■ ■ ■ ■ ■
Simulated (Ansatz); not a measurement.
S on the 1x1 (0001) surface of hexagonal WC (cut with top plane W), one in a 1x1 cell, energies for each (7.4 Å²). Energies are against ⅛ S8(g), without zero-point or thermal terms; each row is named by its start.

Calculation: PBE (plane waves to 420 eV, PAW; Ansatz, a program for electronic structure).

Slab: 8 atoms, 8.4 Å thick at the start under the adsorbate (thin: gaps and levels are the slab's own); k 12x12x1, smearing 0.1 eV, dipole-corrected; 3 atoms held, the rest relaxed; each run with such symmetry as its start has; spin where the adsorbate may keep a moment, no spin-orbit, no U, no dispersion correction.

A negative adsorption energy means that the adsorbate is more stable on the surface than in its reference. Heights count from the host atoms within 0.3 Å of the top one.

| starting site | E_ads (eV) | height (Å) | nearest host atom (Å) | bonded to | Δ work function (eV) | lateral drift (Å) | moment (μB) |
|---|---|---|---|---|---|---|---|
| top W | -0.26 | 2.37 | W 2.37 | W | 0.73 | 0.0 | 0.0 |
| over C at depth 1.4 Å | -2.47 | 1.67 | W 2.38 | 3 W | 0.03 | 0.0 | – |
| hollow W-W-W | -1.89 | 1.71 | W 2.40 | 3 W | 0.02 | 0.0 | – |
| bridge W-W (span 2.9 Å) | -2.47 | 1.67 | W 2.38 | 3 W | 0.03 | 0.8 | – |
■ ■ ■ ■ ■

● **ASSIGNED TASK**
Keeping every character as it is, restate the lines above that run from the line with "S on the 1x1" through the line with "Slab: 8 atoms, 8.4", both included, and nothing else.

● **EXERCISE RESPONSE**
S on the 1x1 (0001) surface of hexagonal WC (cut with top plane W), one in a 1x1 cell, energies for each (7.4 Å²). Energies are against ⅛ S8(g), without zero-point or thermal terms; each row is named by its start.

Calculation: PBE (plane waves to 420 eV, PAW; Ansatz, a program for electronic structure).

Slab: 8 atoms, 8.4 Å thick at the start under the adsorbate (thin: gaps and levels are the slab's own); k 12x12x1, smearing 0.1 eV, dipole-corrected; 3 atoms held, the rest relaxed; each run with such symmetry as its start has; spin where the adsorbate may keep a moment, no spin-orbit, no U, no dispersion correction.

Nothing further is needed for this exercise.